Required action ::
Repeat the entries that follow, exactly as they are written.

Top of Record excerpts
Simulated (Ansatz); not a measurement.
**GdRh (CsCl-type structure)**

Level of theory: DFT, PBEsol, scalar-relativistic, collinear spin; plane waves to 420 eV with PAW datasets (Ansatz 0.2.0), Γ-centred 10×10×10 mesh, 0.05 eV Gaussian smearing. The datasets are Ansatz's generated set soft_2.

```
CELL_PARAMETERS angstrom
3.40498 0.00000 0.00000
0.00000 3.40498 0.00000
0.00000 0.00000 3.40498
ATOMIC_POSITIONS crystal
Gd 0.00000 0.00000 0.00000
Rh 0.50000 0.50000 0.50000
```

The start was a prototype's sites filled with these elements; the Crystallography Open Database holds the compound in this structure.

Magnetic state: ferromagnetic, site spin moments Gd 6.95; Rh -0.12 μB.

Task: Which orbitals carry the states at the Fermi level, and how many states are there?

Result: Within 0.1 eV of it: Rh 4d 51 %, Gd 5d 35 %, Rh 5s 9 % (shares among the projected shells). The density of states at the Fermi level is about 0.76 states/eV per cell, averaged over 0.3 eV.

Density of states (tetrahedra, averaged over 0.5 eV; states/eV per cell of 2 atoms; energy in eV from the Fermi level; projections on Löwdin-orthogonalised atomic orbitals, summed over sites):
Bottom of Record excerpts

Task response ::
Simulated (Ansatz); not a measurement.
**GdRh (CsCl-type structure)**

Level of theory: DFT, PBEsol, scalar-relativistic, collinear spin; plane waves to 420 eV with PAW datasets (Ansatz 0.2.0), Γ-centred 10×10×10 mesh, 0.05 eV Gaussian smearing. The datasets are Ansatz's generated set soft_2.

```
CELL_PARAMETERS angstrom
3.40498 0.00000 0.00000
0.00000 3.40498 0.00000
0.00000 0.00000 3.40498
ATOMIC_POSITIONS crystal
Gd 0.00000 0.00000 0.00000
Rh 0.50000 0.50000 0.50000
```

The start was a prototype's sites filled with these elements; the Crystallography Open Database holds the compound in this structure.

Magnetic state: ferromagnetic, site spin moments Gd 6.95; Rh -0.12 μB.

Task: Which orbitals carry the states at the Fermi level, and how many states are there?

Result: Within 0.1 eV of it: Rh 4d 51 %, Gd 5d 35 %, Rh 5s 9 % (shares among the projected shells). The density of states at the Fermi level is about 0.76 states/eV per cell, averaged over 0.3 eV.

Density of states (tetrahedra, averaged over 0.5 eV; states/eV per cell of 2 atoms; energy in eV from the Fermi level; projections on Löwdin-orthogonalised atomic orbitals, summed over sites):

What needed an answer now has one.